- Work request -
All of the entries need to be written out again, exactly as they are.

####################
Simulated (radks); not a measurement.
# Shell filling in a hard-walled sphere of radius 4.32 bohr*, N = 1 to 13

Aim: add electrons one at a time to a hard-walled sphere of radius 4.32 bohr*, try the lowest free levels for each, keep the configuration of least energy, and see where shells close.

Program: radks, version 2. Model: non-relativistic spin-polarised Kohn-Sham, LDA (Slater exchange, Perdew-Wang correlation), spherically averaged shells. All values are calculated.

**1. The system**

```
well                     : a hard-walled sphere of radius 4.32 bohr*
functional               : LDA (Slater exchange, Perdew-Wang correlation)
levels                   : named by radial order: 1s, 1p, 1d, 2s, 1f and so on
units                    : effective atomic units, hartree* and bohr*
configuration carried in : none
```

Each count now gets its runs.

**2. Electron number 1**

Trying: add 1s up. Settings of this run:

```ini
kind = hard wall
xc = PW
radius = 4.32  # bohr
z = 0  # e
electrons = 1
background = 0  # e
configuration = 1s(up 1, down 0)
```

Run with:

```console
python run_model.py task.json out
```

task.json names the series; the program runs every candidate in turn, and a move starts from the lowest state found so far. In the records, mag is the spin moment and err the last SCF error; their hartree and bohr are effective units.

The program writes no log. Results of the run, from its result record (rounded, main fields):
####################

- Task solution -
Simulated (radks); not a measurement.
# Shell filling in a hard-walled sphere of radius 4.32 bohr*, N = 1 to 13

Aim: add electrons one at a time to a hard-walled sphere of radius 4.32 bohr*, try the lowest free levels for each, keep the configuration of least energy, and see where shells close.

Program: radks, version 2. Model: non-relativistic spin-polarised Kohn-Sham, LDA (Slater exchange, Perdew-Wang correlation), spherically averaged shells. All values are calculated.

**1. The system**

```
well                     : a hard-walled sphere of radius 4.32 bohr*
functional               : LDA (Slater exchange, Perdew-Wang correlation)
levels                   : named by radial order: 1s, 1p, 1d, 2s, 1f and so on
units                    : effective atomic units, hartree* and bohr*
configuration carried in : none
```

Each count now gets its runs.

**2. Electron number 1**

Trying: add 1s up. Settings of this run:

```ini
kind = hard wall
xc = PW
radius = 4.32  # bohr
z = 0  # e
electrons = 1
background = 0  # e
configuration = 1s(up 1, down 0)
```

Run with:

```console
python run_model.py task.json out
```

task.json names the series; the program runs every candidate in turn, and a move starts from the lowest state found so far. In the records, mag is the spin moment and err the last SCF error; their hartree and bohr are effective units.

The program writes no log. Results of the run, from its result record (rounded, main fields):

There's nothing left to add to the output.